◆ SUPPLIED INFORMATION:
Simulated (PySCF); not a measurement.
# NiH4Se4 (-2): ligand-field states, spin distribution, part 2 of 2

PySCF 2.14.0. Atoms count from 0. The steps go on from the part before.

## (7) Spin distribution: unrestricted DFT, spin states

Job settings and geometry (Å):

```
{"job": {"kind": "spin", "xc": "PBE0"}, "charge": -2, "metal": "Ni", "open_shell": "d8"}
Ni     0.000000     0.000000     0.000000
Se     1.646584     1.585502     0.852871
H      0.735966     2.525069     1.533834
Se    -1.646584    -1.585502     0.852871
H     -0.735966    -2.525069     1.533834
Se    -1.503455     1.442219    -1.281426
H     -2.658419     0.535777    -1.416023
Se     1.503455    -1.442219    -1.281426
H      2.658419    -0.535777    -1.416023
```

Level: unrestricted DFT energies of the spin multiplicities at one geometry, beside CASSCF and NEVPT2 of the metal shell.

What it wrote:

◆ EXERCISE: Of the entries above, repeat exactly the lines between the line with "Job settings and" and the line with "Level: unrestricted DFT", inclusive, and no others.

◆ SOLUTION:
Job settings and geometry (Å):

```
{"job": {"kind": "spin", "xc": "PBE0"}, "charge": -2, "metal": "Ni", "open_shell": "d8"}
Ni     0.000000     0.000000     0.000000
Se     1.646584     1.585502     0.852871
H      0.735966     2.525069     1.533834
Se    -1.646584    -1.585502     0.852871
H     -0.735966    -2.525069     1.533834
Se    -1.503455     1.442219    -1.281426
H     -2.658419     0.535777    -1.416023
Se     1.503455    -1.442219    -1.281426
H      2.658419    -0.535777    -1.416023
```

Level: unrestricted DFT energies of the spin multiplicities at one geometry, beside CASSCF and NEVPT2 of the metal shell.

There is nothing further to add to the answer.